**Dataset extract**
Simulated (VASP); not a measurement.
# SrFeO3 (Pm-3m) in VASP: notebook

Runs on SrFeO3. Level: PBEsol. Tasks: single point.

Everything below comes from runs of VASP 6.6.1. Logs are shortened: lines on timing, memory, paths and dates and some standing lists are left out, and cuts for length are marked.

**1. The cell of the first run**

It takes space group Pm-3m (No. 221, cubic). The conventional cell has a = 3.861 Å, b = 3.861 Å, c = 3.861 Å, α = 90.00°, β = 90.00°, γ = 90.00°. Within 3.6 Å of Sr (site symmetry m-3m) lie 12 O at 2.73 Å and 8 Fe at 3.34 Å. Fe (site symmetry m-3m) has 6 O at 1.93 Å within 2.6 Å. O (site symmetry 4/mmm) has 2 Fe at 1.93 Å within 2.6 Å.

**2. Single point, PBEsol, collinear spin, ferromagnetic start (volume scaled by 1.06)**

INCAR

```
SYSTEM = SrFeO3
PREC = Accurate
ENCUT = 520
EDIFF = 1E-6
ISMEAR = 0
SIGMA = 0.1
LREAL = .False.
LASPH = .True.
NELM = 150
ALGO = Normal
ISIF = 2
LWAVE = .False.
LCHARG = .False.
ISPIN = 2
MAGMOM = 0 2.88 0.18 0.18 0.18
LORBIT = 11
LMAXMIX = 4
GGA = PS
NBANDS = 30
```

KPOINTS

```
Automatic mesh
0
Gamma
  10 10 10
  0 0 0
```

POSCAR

**Work task**
Please copy, exactly as written, every line in the listing above from the line with "Runs on SrFeO3." up to and including the line with "the first run**".

**Worked solution**
Runs on SrFeO3. Level: PBEsol. Tasks: single point.

Everything below comes from runs of VASP 6.6.1. Logs are shortened: lines on timing, memory, paths and dates and some standing lists are left out, and cuts for length are marked.

**1. The cell of the first run**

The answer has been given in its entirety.